Supplied data:
☆ ☆ ☆ ☆ ☆ ☆ ☆

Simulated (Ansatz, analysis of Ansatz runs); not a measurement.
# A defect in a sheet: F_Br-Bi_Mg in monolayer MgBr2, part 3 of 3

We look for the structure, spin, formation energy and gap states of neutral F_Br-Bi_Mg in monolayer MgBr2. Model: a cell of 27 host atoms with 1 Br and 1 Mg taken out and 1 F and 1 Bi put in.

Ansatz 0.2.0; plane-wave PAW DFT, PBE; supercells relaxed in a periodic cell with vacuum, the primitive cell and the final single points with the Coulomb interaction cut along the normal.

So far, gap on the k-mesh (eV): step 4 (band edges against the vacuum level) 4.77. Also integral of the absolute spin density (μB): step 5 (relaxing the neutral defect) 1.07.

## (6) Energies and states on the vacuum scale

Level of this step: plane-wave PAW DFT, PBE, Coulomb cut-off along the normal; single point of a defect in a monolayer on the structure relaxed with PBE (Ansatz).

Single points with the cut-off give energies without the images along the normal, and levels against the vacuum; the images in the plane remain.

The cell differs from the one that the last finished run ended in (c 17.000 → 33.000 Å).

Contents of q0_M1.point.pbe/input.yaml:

☆ ☆ ☆ ☆ ☆ ☆ ☆

Assignment:
Your output must be an exact copy of every entry.

Answer section:
Simulated (Ansatz, analysis of Ansatz runs); not a measurement.
# A defect in a sheet: F_Br-Bi_Mg in monolayer MgBr2, part 3 of 3

We look for the structure, spin, formation energy and gap states of neutral F_Br-Bi_Mg in monolayer MgBr2. Model: a cell of 27 host atoms with 1 Br and 1 Mg taken out and 1 F and 1 Bi put in.

Ansatz 0.2.0; plane-wave PAW DFT, PBE; supercells relaxed in a periodic cell with vacuum, the primitive cell and the final single points with the Coulomb interaction cut along the normal.

So far, gap on the k-mesh (eV): step 4 (band edges against the vacuum level) 4.77. Also integral of the absolute spin density (μB): step 5 (relaxing the neutral defect) 1.07.

## (6) Energies and states on the vacuum scale

Level of this step: plane-wave PAW DFT, PBE, Coulomb cut-off along the normal; single point of a defect in a monolayer on the structure relaxed with PBE (Ansatz).

Single points with the cut-off give energies without the images along the normal, and levels against the vacuum; the images in the plane remain.

The cell differs from the one that the last finished run ended in (c 17.000 → 33.000 Å).

Contents of q0_M1.point.pbe/input.yaml:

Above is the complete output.